** Opening Data block **
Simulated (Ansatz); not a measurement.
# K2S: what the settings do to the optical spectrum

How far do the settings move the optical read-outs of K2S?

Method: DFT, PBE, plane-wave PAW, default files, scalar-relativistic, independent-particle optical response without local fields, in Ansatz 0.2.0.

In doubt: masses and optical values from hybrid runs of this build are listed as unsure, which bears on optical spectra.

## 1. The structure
** Closing Data block **

Work instruction:
Starting at the top of the listing above, write out every line exactly as it appears.

Exercise result:
Simulated (Ansatz); not a measurement.
# K2S: what the settings do to the optical spectrum

How far do the settings move the optical read-outs of K2S?

Method: DFT, PBE, plane-wave PAW, default files, scalar-relativistic, independent-particle optical response without local fields, in Ansatz 0.2.0.

In doubt: masses and optical values from hybrid runs of this build are listed as unsure, which bears on optical spectra.

## 1. The structure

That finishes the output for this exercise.